Work order - Word for word, restate the entries below from their first line through the line that contains "I/Imax (%) | hkl |".

Data listing -
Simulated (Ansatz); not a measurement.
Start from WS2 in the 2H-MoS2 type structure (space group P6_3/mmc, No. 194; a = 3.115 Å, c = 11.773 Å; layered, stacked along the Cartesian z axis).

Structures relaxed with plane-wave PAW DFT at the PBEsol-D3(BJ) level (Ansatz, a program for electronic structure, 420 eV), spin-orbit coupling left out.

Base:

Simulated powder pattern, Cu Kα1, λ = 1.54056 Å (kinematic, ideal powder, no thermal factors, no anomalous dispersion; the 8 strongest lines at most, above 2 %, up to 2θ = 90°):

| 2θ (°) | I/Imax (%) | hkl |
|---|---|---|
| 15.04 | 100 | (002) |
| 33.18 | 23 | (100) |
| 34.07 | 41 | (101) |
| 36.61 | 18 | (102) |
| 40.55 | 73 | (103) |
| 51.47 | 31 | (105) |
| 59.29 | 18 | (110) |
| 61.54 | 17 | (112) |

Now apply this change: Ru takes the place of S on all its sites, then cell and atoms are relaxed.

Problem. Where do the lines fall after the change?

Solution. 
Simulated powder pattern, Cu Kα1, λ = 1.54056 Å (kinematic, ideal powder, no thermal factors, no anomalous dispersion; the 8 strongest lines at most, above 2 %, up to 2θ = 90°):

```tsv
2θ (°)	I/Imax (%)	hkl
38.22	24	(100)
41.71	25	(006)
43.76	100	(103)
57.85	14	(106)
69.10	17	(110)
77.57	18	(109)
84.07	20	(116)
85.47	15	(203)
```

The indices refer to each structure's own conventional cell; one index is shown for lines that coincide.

Solution -
Simulated (Ansatz); not a measurement.
Start from WS2 in the 2H-MoS2 type structure (space group P6_3/mmc, No. 194; a = 3.115 Å, c = 11.773 Å; layered, stacked along the Cartesian z axis).

Structures relaxed with plane-wave PAW DFT at the PBEsol-D3(BJ) level (Ansatz, a program for electronic structure, 420 eV), spin-orbit coupling left out.

Base:

Simulated powder pattern, Cu Kα1, λ = 1.54056 Å (kinematic, ideal powder, no thermal factors, no anomalous dispersion; the 8 strongest lines at most, above 2 %, up to 2θ = 90°):

| 2θ (°) | I/Imax (%) | hkl |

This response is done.